## [EXERCISE]
With both ends included, repeat exactly the lines of the entries below from the one containing "Q: Give the" down to the one containing "Space group Fm-3m", and no others.

## [ENTRIES PROVIDED]
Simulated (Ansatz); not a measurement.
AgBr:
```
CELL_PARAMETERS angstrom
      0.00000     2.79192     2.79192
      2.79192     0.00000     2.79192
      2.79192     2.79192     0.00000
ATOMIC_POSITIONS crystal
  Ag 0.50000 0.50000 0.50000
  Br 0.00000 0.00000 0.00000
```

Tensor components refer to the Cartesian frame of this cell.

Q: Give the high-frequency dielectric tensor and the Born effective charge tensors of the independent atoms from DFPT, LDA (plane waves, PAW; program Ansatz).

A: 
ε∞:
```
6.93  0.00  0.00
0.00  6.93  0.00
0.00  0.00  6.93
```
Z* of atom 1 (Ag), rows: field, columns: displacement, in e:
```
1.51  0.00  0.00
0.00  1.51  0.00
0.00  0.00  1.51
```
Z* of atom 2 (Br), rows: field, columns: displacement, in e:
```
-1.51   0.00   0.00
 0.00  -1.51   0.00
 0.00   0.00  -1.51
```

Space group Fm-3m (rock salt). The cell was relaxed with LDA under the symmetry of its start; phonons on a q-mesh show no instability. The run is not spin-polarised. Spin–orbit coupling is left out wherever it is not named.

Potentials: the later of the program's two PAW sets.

## [RESPONSE AREA]
Q: Give the high-frequency dielectric tensor and the Born effective charge tensors of the independent atoms from DFPT, LDA (plane waves, PAW; program Ansatz).

A: 
ε∞:
```
6.93  0.00  0.00
0.00  6.93  0.00
0.00  0.00  6.93
```
Z* of atom 1 (Ag), rows: field, columns: displacement, in e:
```
1.51  0.00  0.00
0.00  1.51  0.00
0.00  0.00  1.51
```
Z* of atom 2 (Br), rows: field, columns: displacement, in e:
```
-1.51   0.00   0.00
 0.00  -1.51   0.00
 0.00   0.00  -1.51
```

Space group Fm-3m (rock salt). The cell was relaxed with LDA under the symmetry of its start; phonons on a q-mesh show no instability. The run is not spin-polarised. Spin–orbit coupling is left out wherever it is not named.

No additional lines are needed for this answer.